Assignment: The lines from the start of the listing through the line containing "does it need?" should be printed exactly, and no other lines should be printed.

Data listing:
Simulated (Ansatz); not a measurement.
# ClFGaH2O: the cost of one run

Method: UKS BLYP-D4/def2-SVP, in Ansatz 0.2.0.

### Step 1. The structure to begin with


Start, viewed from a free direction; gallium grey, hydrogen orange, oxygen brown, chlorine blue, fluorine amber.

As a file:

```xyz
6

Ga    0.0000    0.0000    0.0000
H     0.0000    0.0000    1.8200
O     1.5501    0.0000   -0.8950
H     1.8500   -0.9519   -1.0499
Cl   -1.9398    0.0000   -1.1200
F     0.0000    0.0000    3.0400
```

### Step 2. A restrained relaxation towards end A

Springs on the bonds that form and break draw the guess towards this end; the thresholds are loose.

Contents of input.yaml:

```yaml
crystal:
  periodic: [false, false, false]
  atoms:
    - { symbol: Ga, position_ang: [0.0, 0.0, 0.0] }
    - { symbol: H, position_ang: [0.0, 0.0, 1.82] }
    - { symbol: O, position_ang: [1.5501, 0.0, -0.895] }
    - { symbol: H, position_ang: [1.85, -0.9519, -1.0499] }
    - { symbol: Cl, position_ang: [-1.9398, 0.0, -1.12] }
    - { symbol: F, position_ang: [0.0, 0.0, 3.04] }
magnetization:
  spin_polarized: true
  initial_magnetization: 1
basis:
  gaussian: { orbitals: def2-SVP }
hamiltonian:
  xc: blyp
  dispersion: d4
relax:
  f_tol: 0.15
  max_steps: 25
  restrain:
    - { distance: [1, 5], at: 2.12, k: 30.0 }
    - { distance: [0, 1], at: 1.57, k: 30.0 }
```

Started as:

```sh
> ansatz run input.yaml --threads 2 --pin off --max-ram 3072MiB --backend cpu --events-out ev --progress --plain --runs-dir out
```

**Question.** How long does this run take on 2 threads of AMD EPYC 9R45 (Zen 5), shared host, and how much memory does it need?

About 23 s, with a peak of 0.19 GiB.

Solution:
Simulated (Ansatz); not a measurement.
# ClFGaH2O: the cost of one run

Method: UKS BLYP-D4/def2-SVP, in Ansatz 0.2.0.

### Step 1. The structure to begin with


Start, viewed from a free direction; gallium grey, hydrogen orange, oxygen brown, chlorine blue, fluorine amber.

As a file:

```xyz
6

Ga    0.0000    0.0000    0.0000
H     0.0000    0.0000    1.8200
O     1.5501    0.0000   -0.8950
H     1.8500   -0.9519   -1.0499
Cl   -1.9398    0.0000   -1.1200
F     0.0000    0.0000    3.0400
```

### Step 2. A restrained relaxation towards end A

Springs on the bonds that form and break draw the guess towards this end; the thresholds are loose.

Contents of input.yaml:

```yaml
crystal:
  periodic: [false, false, false]
  atoms:
    - { symbol: Ga, position_ang: [0.0, 0.0, 0.0] }
    - { symbol: H, position_ang: [0.0, 0.0, 1.82] }
    - { symbol: O, position_ang: [1.5501, 0.0, -0.895] }
    - { symbol: H, position_ang: [1.85, -0.9519, -1.0499] }
    - { symbol: Cl, position_ang: [-1.9398, 0.0, -1.12] }
    - { symbol: F, position_ang: [0.0, 0.0, 3.04] }
magnetization:
  spin_polarized: true
  initial_magnetization: 1
basis:
  gaussian: { orbitals: def2-SVP }
hamiltonian:
  xc: blyp
  dispersion: d4
relax:
  f_tol: 0.15
  max_steps: 25
  restrain:
    - { distance: [1, 5], at: 2.12, k: 30.0 }
    - { distance: [0, 1], at: 1.57, k: 30.0 }
```

Started as:

```sh
> ansatz run input.yaml --threads 2 --pin off --max-ram 3072MiB --backend cpu --events-out ev --progress --plain --runs-dir out
```

**Question.** How long does this run take on 2 threads of AMD EPYC 9R45 (Zen 5), shared host, and how much memory does it need?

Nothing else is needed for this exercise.